#### [ACTION ITEM]
Extract every line below, verbatim.

──────────────────────────────
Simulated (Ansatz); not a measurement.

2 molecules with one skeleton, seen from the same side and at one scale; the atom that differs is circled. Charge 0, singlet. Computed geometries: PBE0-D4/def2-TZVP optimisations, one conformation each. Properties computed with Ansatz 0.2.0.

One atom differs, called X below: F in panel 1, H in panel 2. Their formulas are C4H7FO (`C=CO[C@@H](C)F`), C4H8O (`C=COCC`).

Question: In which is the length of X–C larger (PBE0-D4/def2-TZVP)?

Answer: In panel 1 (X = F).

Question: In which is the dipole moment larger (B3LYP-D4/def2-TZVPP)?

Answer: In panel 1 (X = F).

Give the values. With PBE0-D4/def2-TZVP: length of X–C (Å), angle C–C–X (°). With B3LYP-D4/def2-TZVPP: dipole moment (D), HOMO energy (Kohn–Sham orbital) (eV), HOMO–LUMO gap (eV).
──────────────────────────────

#### [EXERCISE RESPONSE]
Simulated (Ansatz); not a measurement.

2 molecules with one skeleton, seen from the same side and at one scale; the atom that differs is circled. Charge 0, singlet. Computed geometries: PBE0-D4/def2-TZVP optimisations, one conformation each. Properties computed with Ansatz 0.2.0.

One atom differs, called X below: F in panel 1, H in panel 2. Their formulas are C4H7FO (`C=CO[C@@H](C)F`), C4H8O (`C=COCC`).

Question: In which is the length of X–C larger (PBE0-D4/def2-TZVP)?

Answer: In panel 1 (X = F).

Question: In which is the dipole moment larger (B3LYP-D4/def2-TZVPP)?

Answer: In panel 1 (X = F).

Give the values. With PBE0-D4/def2-TZVP: length of X–C (Å), angle C–C–X (°). With B3LYP-D4/def2-TZVPP: dipole moment (D), HOMO energy (Kohn–Sham orbital) (eV), HOMO–LUMO gap (eV).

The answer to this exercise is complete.